ACTION ITEM
Below is a block of entries; repeat exactly the lines starting at the line that contains "- Largest force: 0.765 eV/Å" and ending at the line that contains "It took 2.1", both included.

::: GIVEN INFORMATION :::

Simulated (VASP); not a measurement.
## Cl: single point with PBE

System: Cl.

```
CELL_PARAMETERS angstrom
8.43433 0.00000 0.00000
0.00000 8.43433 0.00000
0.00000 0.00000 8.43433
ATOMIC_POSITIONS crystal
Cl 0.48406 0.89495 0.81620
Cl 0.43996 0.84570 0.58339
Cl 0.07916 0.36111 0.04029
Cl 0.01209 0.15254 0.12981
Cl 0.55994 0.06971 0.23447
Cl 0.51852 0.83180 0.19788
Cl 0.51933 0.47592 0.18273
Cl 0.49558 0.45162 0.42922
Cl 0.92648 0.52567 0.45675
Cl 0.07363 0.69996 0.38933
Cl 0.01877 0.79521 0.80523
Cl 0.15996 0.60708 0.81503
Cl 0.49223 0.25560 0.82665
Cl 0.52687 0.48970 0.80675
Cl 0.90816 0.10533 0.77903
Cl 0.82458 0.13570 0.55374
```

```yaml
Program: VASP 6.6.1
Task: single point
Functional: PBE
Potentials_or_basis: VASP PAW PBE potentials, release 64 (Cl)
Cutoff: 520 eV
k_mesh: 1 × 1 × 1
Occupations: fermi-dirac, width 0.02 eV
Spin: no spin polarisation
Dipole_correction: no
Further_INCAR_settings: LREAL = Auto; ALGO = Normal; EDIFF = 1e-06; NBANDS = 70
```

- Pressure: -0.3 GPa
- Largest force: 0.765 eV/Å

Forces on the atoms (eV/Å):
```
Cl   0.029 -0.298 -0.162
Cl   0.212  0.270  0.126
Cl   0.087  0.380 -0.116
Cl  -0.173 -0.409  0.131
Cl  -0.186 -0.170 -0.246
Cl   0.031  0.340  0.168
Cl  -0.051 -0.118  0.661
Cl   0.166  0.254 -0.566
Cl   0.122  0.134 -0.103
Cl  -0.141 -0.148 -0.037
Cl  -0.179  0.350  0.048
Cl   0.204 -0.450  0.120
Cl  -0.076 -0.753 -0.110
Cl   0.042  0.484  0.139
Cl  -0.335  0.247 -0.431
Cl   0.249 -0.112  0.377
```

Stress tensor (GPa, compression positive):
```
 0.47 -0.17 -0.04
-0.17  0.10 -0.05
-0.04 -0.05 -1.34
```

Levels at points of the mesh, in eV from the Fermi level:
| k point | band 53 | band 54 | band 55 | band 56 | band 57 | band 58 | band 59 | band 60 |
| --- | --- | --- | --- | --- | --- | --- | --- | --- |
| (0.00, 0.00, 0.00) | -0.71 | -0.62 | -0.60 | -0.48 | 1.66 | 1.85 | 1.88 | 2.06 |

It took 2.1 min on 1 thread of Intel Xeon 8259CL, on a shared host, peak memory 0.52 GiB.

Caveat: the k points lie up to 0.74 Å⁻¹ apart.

:::

EXERCISE RESULT
- Largest force: 0.765 eV/Å

Forces on the atoms (eV/Å):
```
Cl   0.029 -0.298 -0.162
Cl   0.212  0.270  0.126
Cl   0.087  0.380 -0.116
Cl  -0.173 -0.409  0.131
Cl  -0.186 -0.170 -0.246
Cl   0.031  0.340  0.168
Cl  -0.051 -0.118  0.661
Cl   0.166  0.254 -0.566
Cl   0.122  0.134 -0.103
Cl  -0.141 -0.148 -0.037
Cl  -0.179  0.350  0.048
Cl   0.204 -0.450  0.120
Cl  -0.076 -0.753 -0.110
Cl   0.042  0.484  0.139
Cl  -0.335  0.247 -0.431
Cl   0.249 -0.112  0.377
```

Stress tensor (GPa, compression positive):
```
 0.47 -0.17 -0.04
-0.17  0.10 -0.05
-0.04 -0.05 -1.34
```

Levels at points of the mesh, in eV from the Fermi level:
| k point | band 53 | band 54 | band 55 | band 56 | band 57 | band 58 | band 59 | band 60 |
| --- | --- | --- | --- | --- | --- | --- | --- | --- |
| (0.00, 0.00, 0.00) | -0.71 | -0.62 | -0.60 | -0.48 | 1.66 | 1.85 | 1.88 | 2.06 |

It took 2.1 min on 1 thread of Intel Xeon 8259CL, on a shared host, peak memory 0.52 GiB.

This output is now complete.